* _Required action_:
Word for word, repeat all of the entries below.

* _Dataset_:
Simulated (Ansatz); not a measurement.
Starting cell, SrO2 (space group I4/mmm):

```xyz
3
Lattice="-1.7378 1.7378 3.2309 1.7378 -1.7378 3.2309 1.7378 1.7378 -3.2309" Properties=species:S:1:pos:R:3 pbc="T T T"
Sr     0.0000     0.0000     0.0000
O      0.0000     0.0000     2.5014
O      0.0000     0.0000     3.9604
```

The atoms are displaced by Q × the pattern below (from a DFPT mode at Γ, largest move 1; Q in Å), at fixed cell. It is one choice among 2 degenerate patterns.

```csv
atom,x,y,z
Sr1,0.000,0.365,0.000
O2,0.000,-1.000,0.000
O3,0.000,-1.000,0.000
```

* _Task response_:
Simulated (Ansatz); not a measurement.
Starting cell, SrO2 (space group I4/mmm):

```xyz
3
Lattice="-1.7378 1.7378 3.2309 1.7378 -1.7378 3.2309 1.7378 1.7378 -3.2309" Properties=species:S:1:pos:R:3 pbc="T T T"
Sr     0.0000     0.0000     0.0000
O      0.0000     0.0000     2.5014
O      0.0000     0.0000     3.9604
```

The atoms are displaced by Q × the pattern below (from a DFPT mode at Γ, largest move 1; Q in Å), at fixed cell. It is one choice among 2 degenerate patterns.

```csv
atom,x,y,z
Sr1,0.000,0.365,0.000
O2,0.000,-1.000,0.000
O3,0.000,-1.000,0.000
```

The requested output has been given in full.